▸ **Study material**:
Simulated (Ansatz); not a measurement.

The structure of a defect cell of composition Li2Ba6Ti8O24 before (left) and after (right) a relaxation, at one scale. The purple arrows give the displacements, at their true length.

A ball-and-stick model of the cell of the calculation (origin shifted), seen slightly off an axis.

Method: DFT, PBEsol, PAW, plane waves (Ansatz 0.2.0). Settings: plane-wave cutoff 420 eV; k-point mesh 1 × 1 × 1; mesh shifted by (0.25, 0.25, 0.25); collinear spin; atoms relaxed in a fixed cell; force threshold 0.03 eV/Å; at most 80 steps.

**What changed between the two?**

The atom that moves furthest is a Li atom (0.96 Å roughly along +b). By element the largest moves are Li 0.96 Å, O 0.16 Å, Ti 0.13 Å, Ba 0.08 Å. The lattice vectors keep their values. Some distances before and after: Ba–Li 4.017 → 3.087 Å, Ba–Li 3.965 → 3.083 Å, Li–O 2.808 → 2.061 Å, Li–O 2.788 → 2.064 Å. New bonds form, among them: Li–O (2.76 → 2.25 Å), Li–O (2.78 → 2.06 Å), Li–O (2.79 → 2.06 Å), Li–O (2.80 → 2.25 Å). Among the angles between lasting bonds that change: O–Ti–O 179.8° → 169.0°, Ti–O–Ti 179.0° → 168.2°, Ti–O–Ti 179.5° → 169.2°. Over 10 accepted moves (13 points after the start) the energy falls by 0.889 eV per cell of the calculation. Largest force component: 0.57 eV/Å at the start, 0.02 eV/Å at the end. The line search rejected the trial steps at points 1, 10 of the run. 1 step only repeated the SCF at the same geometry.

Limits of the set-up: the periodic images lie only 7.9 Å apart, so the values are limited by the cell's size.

▸ **Work instruction**:
Word for word, restate the entries from the first line to the line that has "The atom that", both included, and nothing else.

▸ **Response**:
Simulated (Ansatz); not a measurement.

The structure of a defect cell of composition Li2Ba6Ti8O24 before (left) and after (right) a relaxation, at one scale. The purple arrows give the displacements, at their true length.

A ball-and-stick model of the cell of the calculation (origin shifted), seen slightly off an axis.

Method: DFT, PBEsol, PAW, plane waves (Ansatz 0.2.0). Settings: plane-wave cutoff 420 eV; k-point mesh 1 × 1 × 1; mesh shifted by (0.25, 0.25, 0.25); collinear spin; atoms relaxed in a fixed cell; force threshold 0.03 eV/Å; at most 80 steps.

**What changed between the two?**

The atom that moves furthest is a Li atom (0.96 Å roughly along +b). By element the largest moves are Li 0.96 Å, O 0.16 Å, Ti 0.13 Å, Ba 0.08 Å. The lattice vectors keep their values. Some distances before and after: Ba–Li 4.017 → 3.087 Å, Ba–Li 3.965 → 3.083 Å, Li–O 2.808 → 2.061 Å, Li–O 2.788 → 2.064 Å. New bonds form, among them: Li–O (2.76 → 2.25 Å), Li–O (2.78 → 2.06 Å), Li–O (2.79 → 2.06 Å), Li–O (2.80 → 2.25 Å). Among the angles between lasting bonds that change: O–Ti–O 179.8° → 169.0°, Ti–O–Ti 179.0° → 168.2°, Ti–O–Ti 179.5° → 169.2°. Over 10 accepted moves (13 points after the start) the energy falls by 0.889 eV per cell of the calculation. Largest force component: 0.57 eV/Å at the start, 0.02 eV/Å at the end. The line search rejected the trial steps at points 1, 10 of the run. 1 step only repeated the SCF at the same geometry.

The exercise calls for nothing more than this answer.